> _Entries supplied_
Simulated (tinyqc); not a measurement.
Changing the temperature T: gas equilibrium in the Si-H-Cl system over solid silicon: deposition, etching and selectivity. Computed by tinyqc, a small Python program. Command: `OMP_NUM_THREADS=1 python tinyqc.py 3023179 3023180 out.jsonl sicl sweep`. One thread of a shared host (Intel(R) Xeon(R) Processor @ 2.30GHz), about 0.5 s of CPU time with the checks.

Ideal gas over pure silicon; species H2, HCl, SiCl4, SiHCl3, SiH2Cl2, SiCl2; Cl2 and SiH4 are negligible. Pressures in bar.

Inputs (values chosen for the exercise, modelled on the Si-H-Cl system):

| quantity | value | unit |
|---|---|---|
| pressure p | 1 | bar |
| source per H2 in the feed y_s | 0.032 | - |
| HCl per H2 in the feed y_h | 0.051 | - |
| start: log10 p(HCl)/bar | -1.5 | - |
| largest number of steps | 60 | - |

> _Work task_
The listing above is to be transcribed exactly. Include every line.

> _Response box_
Simulated (tinyqc); not a measurement.
Changing the temperature T: gas equilibrium in the Si-H-Cl system over solid silicon: deposition, etching and selectivity. Computed by tinyqc, a small Python program. Command: `OMP_NUM_THREADS=1 python tinyqc.py 3023179 3023180 out.jsonl sicl sweep`. One thread of a shared host (Intel(R) Xeon(R) Processor @ 2.30GHz), about 0.5 s of CPU time with the checks.

Ideal gas over pure silicon; species H2, HCl, SiCl4, SiHCl3, SiH2Cl2, SiCl2; Cl2 and SiH4 are negligible. Pressures in bar.

Inputs (values chosen for the exercise, modelled on the Si-H-Cl system):

| quantity | value | unit |
|---|---|---|
| pressure p | 1 | bar |
| source per H2 in the feed y_s | 0.032 | - |
| HCl per H2 in the feed y_h | 0.051 | - |
| start: log10 p(HCl)/bar | -1.5 | - |
| largest number of steps | 60 | - |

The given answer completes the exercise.